++++++++++++++++++++

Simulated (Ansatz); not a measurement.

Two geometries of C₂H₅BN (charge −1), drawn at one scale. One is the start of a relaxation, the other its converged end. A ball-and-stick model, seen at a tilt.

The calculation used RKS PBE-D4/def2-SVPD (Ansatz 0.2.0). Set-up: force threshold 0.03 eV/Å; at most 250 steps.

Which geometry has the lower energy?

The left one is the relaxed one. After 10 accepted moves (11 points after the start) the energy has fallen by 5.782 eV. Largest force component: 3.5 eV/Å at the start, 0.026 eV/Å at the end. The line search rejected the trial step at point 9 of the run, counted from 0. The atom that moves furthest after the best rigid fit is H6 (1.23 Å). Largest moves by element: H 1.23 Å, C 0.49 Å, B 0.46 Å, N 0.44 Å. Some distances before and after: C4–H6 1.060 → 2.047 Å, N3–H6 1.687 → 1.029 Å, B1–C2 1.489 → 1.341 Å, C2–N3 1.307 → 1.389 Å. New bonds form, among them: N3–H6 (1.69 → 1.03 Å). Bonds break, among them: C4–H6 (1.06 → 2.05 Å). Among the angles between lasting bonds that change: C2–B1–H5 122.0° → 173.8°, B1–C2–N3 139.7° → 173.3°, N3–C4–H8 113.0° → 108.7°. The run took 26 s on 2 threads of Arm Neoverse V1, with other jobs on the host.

++++++++++++++++++++

** TASK ITEM **
From the first line above through the line that contains "Which geometry has the lower energy?", quote each line exactly. Output nothing more.

** ANSWER SPACE **
Simulated (Ansatz); not a measurement.

Two geometries of C₂H₅BN (charge −1), drawn at one scale. One is the start of a relaxation, the other its converged end. A ball-and-stick model, seen at a tilt.

The calculation used RKS PBE-D4/def2-SVPD (Ansatz 0.2.0). Set-up: force threshold 0.03 eV/Å; at most 250 steps.

Which geometry has the lower energy?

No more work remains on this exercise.